#### PROVIDED MATERIAL:
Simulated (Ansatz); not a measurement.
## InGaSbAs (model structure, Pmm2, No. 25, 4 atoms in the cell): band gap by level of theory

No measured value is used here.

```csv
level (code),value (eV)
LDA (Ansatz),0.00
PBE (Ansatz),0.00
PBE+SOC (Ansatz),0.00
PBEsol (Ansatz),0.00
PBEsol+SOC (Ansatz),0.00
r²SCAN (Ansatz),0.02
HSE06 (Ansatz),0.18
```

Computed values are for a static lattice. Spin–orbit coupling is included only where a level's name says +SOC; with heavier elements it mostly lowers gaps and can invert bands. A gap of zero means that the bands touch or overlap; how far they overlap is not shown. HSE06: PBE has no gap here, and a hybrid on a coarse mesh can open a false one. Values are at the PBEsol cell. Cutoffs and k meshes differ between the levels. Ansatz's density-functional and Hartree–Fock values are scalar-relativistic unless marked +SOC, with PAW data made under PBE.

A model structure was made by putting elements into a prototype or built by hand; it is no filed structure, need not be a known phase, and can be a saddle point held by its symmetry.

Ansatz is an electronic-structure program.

#### WORK INSTRUCTION:
A complete, exact repeat of the records is the required answer.

#### TASK SOLUTION:
Simulated (Ansatz); not a measurement.
## InGaSbAs (model structure, Pmm2, No. 25, 4 atoms in the cell): band gap by level of theory

No measured value is used here.

```csv
level (code),value (eV)
LDA (Ansatz),0.00
PBE (Ansatz),0.00
PBE+SOC (Ansatz),0.00
PBEsol (Ansatz),0.00
PBEsol+SOC (Ansatz),0.00
r²SCAN (Ansatz),0.02
HSE06 (Ansatz),0.18
```

Computed values are for a static lattice. Spin–orbit coupling is included only where a level's name says +SOC; with heavier elements it mostly lowers gaps and can invert bands. A gap of zero means that the bands touch or overlap; how far they overlap is not shown. HSE06: PBE has no gap here, and a hybrid on a coarse mesh can open a false one. Values are at the PBEsol cell. Cutoffs and k meshes differ between the levels. Ansatz's density-functional and Hartree–Fock values are scalar-relativistic unless marked +SOC, with PAW data made under PBE.

A model structure was made by putting elements into a prototype or built by hand; it is no filed structure, need not be a known phase, and can be a saddle point held by its symmetry.

Ansatz is an electronic-structure program.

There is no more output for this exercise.